((

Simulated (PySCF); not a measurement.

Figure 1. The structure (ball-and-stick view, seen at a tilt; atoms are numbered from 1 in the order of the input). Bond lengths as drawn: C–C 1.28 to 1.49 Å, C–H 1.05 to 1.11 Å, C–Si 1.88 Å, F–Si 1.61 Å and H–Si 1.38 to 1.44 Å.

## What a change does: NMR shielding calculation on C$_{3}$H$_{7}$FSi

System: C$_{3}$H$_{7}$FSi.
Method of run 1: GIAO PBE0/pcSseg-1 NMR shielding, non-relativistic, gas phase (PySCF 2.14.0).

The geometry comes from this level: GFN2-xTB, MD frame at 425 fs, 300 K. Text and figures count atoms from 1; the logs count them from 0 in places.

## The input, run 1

))

- **WORK TASK**: All lines above are to be transcribed exactly.

- **WRITTEN ANSWER**:
Simulated (PySCF); not a measurement.

Figure 1. The structure (ball-and-stick view, seen at a tilt; atoms are numbered from 1 in the order of the input). Bond lengths as drawn: C–C 1.28 to 1.49 Å, C–H 1.05 to 1.11 Å, C–Si 1.88 Å, F–Si 1.61 Å and H–Si 1.38 to 1.44 Å.

## What a change does: NMR shielding calculation on C$_{3}$H$_{7}$FSi

System: C$_{3}$H$_{7}$FSi.
Method of run 1: GIAO PBE0/pcSseg-1 NMR shielding, non-relativistic, gas phase (PySCF 2.14.0).

The geometry comes from this level: GFN2-xTB, MD frame at 425 fs, 300 K. Text and figures count atoms from 1; the logs count them from 0 in places.

## The input, run 1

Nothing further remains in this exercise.